Which lines of the entries below run from the one holding "Everything below comes" to the one holding "the first run**", inclusive? Set down exactly those lines and no others.

── SUPPLIED DATA ──

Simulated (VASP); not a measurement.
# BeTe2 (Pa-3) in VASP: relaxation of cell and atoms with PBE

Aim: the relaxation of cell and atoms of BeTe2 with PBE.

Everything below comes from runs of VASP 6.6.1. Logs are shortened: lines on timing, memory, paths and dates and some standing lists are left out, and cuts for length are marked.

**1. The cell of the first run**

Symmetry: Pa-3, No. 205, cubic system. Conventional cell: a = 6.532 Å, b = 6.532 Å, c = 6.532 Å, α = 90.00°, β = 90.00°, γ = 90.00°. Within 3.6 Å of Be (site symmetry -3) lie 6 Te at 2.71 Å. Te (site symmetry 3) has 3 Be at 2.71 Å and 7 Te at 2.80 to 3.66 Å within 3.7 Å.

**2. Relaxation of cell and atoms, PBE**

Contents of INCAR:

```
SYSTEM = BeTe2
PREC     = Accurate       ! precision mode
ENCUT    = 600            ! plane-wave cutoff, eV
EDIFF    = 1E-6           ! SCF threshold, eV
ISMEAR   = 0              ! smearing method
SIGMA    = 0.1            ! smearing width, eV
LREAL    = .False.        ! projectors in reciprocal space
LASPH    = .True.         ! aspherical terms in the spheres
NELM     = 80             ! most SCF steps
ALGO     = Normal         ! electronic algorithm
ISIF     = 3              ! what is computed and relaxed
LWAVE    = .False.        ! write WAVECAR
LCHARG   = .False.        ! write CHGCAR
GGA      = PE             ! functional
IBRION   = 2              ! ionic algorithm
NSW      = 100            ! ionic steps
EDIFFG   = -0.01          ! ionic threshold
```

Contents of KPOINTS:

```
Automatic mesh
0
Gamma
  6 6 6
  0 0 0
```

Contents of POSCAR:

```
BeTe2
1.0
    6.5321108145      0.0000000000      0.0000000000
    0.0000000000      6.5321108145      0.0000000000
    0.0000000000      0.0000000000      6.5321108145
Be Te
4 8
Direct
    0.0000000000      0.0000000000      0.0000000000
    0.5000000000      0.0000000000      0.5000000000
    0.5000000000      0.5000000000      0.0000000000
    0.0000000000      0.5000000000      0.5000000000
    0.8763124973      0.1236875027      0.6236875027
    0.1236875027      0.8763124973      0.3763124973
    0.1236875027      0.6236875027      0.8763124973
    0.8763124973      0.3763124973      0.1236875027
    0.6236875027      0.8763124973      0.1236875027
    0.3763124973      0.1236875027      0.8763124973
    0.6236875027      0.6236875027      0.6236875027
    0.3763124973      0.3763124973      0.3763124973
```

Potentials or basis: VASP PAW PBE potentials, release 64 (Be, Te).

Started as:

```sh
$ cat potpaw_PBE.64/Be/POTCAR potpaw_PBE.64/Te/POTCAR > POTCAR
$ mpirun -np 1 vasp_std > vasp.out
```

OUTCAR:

───

**WRITTEN RESPONSE**.
Everything below comes from runs of VASP 6.6.1. Logs are shortened: lines on timing, memory, paths and dates and some standing lists are left out, and cuts for length are marked.

**1. The cell of the first run**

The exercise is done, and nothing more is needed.